Activity:
The records below are to be retyped in full. Keep every word.

====
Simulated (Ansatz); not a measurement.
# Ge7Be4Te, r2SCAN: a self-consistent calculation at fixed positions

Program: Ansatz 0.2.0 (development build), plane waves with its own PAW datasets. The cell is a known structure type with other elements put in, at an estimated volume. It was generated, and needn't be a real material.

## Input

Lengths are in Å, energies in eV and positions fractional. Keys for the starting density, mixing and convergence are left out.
====

Answer box:
Simulated (Ansatz); not a measurement.
# Ge7Be4Te, r2SCAN: a self-consistent calculation at fixed positions

Program: Ansatz 0.2.0 (development build), plane waves with its own PAW datasets. The cell is a known structure type with other elements put in, at an estimated volume. It was generated, and needn't be a real material.

## Input

Lengths are in Å, energies in eV and positions fractional. Keys for the starting density, mixing and convergence are left out.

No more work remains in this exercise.